· · ·

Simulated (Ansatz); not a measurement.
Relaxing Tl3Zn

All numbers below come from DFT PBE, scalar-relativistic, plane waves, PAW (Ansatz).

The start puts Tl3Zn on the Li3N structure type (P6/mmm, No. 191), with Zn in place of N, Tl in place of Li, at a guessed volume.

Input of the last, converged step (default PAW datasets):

· · ·

TASK ITEM:
Beginning with the top line of the data above, output every line exactly until the one that contains "The start puts", and include that one too.

WRITTEN ANSWER:
Simulated (Ansatz); not a measurement.
Relaxing Tl3Zn

All numbers below come from DFT PBE, scalar-relativistic, plane waves, PAW (Ansatz).

The start puts Tl3Zn on the Li3N structure type (P6/mmm, No. 191), with Zn in place of N, Tl in place of Li, at a guessed volume.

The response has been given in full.